▶ [TASK ITEM]
Taking the entries below from the top, restate each line exactly and end with the line containing "The structure of".

▶ [DATASET ENTRIES]
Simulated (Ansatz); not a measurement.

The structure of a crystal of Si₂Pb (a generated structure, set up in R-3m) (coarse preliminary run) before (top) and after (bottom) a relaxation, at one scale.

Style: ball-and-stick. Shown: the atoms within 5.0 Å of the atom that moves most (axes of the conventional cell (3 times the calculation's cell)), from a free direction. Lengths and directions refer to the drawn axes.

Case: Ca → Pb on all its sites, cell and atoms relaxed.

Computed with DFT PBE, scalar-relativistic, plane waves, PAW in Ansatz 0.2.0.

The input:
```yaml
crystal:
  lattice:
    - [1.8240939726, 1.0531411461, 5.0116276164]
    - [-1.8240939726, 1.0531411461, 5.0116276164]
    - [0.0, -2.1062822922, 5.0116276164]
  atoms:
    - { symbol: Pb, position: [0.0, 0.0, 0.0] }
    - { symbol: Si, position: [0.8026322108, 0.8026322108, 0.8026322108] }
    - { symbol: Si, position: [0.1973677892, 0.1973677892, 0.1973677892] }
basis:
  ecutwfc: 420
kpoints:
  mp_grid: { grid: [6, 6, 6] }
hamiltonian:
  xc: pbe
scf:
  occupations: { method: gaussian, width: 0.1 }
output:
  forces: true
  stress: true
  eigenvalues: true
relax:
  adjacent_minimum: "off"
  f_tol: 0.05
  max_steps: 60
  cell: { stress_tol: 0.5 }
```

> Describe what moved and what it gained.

▶ [TASK RESULT]
Simulated (Ansatz); not a measurement.

The structure of a crystal of Si₂Pb (a generated structure, set up in R-3m) (coarse preliminary run) before (top) and after (bottom) a relaxation, at one scale.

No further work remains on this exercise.